◆ TASK ITEM ◆
From the first line of the material through the line containing "# Optical spectrum", restate everything word for word and nothing more.

::::::::::
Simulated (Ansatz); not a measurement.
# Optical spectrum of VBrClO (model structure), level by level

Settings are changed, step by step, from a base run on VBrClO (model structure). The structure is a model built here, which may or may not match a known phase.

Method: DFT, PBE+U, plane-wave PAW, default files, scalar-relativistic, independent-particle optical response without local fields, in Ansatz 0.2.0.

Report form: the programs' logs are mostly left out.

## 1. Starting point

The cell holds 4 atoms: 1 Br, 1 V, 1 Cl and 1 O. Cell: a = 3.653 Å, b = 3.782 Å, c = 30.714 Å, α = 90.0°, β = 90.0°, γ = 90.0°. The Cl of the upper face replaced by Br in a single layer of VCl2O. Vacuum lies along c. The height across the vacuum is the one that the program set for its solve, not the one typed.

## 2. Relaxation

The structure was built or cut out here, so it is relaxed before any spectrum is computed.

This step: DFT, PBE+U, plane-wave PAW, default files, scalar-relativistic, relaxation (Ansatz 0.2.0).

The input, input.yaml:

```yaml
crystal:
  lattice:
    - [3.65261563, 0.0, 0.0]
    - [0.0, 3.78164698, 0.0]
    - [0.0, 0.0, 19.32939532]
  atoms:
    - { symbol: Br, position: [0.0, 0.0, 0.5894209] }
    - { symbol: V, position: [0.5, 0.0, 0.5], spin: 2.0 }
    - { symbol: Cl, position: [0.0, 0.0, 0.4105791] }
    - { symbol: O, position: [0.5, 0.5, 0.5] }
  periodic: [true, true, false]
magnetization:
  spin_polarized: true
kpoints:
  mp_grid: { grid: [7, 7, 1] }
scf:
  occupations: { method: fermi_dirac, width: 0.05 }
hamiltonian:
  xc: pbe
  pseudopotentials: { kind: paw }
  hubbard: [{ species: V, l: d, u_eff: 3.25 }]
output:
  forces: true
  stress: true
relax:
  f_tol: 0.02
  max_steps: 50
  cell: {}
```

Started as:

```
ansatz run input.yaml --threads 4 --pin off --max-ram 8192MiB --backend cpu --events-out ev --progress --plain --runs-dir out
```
::::::::::

◆ TASK RESULT ◆
Simulated (Ansatz); not a measurement.
# Optical spectrum of VBrClO (model structure), level by level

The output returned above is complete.